- **TASK ITEM**
Each record has to be repeated exactly as given.

= Beginning of Section =
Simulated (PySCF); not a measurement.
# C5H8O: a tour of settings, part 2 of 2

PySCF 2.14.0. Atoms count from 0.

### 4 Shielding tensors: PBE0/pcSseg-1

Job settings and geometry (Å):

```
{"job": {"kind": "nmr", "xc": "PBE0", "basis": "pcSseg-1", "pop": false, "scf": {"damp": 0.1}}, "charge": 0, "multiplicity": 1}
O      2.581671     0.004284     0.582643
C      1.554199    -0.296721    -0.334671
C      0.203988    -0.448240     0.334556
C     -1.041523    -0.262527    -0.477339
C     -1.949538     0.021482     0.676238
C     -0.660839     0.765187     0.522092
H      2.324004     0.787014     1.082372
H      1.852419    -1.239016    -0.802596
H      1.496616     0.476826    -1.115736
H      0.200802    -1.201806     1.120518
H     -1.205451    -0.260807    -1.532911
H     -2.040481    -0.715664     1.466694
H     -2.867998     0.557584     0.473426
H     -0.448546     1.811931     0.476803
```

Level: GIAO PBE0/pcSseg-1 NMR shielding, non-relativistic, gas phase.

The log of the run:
= End of Section =

- **ANSWER BOX**
Simulated (PySCF); not a measurement.
# C5H8O: a tour of settings, part 2 of 2

PySCF 2.14.0. Atoms count from 0.

### 4 Shielding tensors: PBE0/pcSseg-1

Job settings and geometry (Å):

```
{"job": {"kind": "nmr", "xc": "PBE0", "basis": "pcSseg-1", "pop": false, "scf": {"damp": 0.1}}, "charge": 0, "multiplicity": 1}
O      2.581671     0.004284     0.582643
C      1.554199    -0.296721    -0.334671
C      0.203988    -0.448240     0.334556
C     -1.041523    -0.262527    -0.477339
C     -1.949538     0.021482     0.676238
C     -0.660839     0.765187     0.522092
H      2.324004     0.787014     1.082372
H      1.852419    -1.239016    -0.802596
H      1.496616     0.476826    -1.115736
H      0.200802    -1.201806     1.120518
H     -1.205451    -0.260807    -1.532911
H     -2.040481    -0.715664     1.466694
H     -2.867998     0.557584     0.473426
H     -0.448546     1.811931     0.476803
```

Level: GIAO PBE0/pcSseg-1 NMR shielding, non-relativistic, gas phase.

The log of the run:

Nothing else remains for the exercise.